WORK TASK:
Write out the following records exactly, each one in full.

RECORDS PROVIDED:
.....

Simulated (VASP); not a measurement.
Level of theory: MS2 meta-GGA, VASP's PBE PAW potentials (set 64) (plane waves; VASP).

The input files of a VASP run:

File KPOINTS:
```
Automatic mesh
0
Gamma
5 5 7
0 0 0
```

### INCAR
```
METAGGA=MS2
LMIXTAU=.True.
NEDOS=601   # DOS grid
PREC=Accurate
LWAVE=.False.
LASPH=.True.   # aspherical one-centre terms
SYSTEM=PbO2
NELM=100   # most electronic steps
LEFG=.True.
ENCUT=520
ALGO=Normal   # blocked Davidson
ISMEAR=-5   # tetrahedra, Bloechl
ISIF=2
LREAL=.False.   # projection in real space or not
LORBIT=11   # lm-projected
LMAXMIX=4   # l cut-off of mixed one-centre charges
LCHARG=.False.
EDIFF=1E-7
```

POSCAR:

.....

WRITTEN SOLUTION:
Simulated (VASP); not a measurement.
Level of theory: MS2 meta-GGA, VASP's PBE PAW potentials (set 64) (plane waves; VASP).

The input files of a VASP run:

File KPOINTS:
```
Automatic mesh
0
Gamma
5 5 7
0 0 0
```

### INCAR
```
METAGGA=MS2
LMIXTAU=.True.
NEDOS=601   # DOS grid
PREC=Accurate
LWAVE=.False.
LASPH=.True.   # aspherical one-centre terms
SYSTEM=PbO2
NELM=100   # most electronic steps
LEFG=.True.
ENCUT=520
ALGO=Normal   # blocked Davidson
ISMEAR=-5   # tetrahedra, Bloechl
ISIF=2
LREAL=.False.   # projection in real space or not
LORBIT=11   # lm-projected
LMAXMIX=4   # l cut-off of mixed one-centre charges
LCHARG=.False.
EDIFF=1E-7
```

POSCAR:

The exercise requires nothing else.